=== Begin Enclosure ===

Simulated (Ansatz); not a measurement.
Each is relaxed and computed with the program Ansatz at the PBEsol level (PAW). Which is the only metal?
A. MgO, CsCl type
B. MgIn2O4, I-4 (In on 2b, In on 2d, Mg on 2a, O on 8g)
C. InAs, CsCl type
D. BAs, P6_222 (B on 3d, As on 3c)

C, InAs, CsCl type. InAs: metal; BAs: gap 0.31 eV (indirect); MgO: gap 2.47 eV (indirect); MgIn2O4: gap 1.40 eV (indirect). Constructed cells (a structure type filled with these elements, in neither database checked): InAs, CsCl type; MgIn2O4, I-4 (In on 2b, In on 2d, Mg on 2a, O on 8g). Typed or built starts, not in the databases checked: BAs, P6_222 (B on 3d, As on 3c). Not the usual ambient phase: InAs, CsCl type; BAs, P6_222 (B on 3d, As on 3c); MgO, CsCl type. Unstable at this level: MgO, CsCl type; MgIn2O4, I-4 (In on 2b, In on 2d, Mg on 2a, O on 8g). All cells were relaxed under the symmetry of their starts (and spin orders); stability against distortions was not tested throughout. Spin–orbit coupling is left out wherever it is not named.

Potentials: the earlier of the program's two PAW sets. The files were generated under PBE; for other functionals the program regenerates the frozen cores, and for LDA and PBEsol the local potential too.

=== End Enclosure ===

▸ Assignment:
Everything in the records above should be written out again exactly.

▸ Exercise result:
Simulated (Ansatz); not a measurement.
Each is relaxed and computed with the program Ansatz at the PBEsol level (PAW). Which is the only metal?
A. MgO, CsCl type
B. MgIn2O4, I-4 (In on 2b, In on 2d, Mg on 2a, O on 8g)
C. InAs, CsCl type
D. BAs, P6_222 (B on 3d, As on 3c)

C, InAs, CsCl type. InAs: metal; BAs: gap 0.31 eV (indirect); MgO: gap 2.47 eV (indirect); MgIn2O4: gap 1.40 eV (indirect). Constructed cells (a structure type filled with these elements, in neither database checked): InAs, CsCl type; MgIn2O4, I-4 (In on 2b, In on 2d, Mg on 2a, O on 8g). Typed or built starts, not in the databases checked: BAs, P6_222 (B on 3d, As on 3c). Not the usual ambient phase: InAs, CsCl type; BAs, P6_222 (B on 3d, As on 3c); MgO, CsCl type. Unstable at this level: MgO, CsCl type; MgIn2O4, I-4 (In on 2b, In on 2d, Mg on 2a, O on 8g). All cells were relaxed under the symmetry of their starts (and spin orders); stability against distortions was not tested throughout. Spin–orbit coupling is left out wherever it is not named.

Potentials: the earlier of the program's two PAW sets. The files were generated under PBE; for other functionals the program regenerates the frozen cores, and for LDA and PBEsol the local potential too.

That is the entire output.